Reproduce the complete set of records, exactly as they appear.

*** Opening of Supplied entries ***

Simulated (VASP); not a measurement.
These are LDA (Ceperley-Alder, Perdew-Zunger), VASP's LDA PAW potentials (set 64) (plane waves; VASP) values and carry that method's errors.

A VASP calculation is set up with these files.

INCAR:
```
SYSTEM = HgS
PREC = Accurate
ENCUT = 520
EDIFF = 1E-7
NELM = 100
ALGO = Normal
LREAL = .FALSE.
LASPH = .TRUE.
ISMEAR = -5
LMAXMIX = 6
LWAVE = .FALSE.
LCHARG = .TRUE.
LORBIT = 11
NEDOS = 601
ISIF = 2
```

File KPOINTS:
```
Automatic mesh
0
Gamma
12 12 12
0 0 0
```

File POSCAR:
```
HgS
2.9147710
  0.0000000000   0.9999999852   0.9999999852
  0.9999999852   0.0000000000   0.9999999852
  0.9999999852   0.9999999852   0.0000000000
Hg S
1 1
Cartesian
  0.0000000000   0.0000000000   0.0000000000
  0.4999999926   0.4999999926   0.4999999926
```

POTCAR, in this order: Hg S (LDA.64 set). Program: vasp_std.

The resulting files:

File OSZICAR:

*** Close of Supplied entries ***

## [Exercise result]
Simulated (VASP); not a measurement.
These are LDA (Ceperley-Alder, Perdew-Zunger), VASP's LDA PAW potentials (set 64) (plane waves; VASP) values and carry that method's errors.

A VASP calculation is set up with these files.

INCAR:
```
SYSTEM = HgS
PREC = Accurate
ENCUT = 520
EDIFF = 1E-7
NELM = 100
ALGO = Normal
LREAL = .FALSE.
LASPH = .TRUE.
ISMEAR = -5
LMAXMIX = 6
LWAVE = .FALSE.
LCHARG = .TRUE.
LORBIT = 11
NEDOS = 601
ISIF = 2
```

File KPOINTS:
```
Automatic mesh
0
Gamma
12 12 12
0 0 0
```

File POSCAR:
```
HgS
2.9147710
  0.0000000000   0.9999999852   0.9999999852
  0.9999999852   0.0000000000   0.9999999852
  0.9999999852   0.9999999852   0.0000000000
Hg S
1 1
Cartesian
  0.0000000000   0.0000000000   0.0000000000
  0.4999999926   0.4999999926   0.4999999926
```

POTCAR, in this order: Hg S (LDA.64 set). Program: vasp_std.

The resulting files:

File OSZICAR:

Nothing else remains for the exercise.